Work request:
Take the data from its first line. Print each line exactly until the line containing "A first try" has been printed too.

Input data:
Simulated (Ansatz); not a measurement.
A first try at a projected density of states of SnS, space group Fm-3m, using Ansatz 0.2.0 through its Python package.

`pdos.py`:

Your response:
Simulated (Ansatz); not a measurement.
A first try at a projected density of states of SnS, space group Fm-3m, using Ansatz 0.2.0 through its Python package.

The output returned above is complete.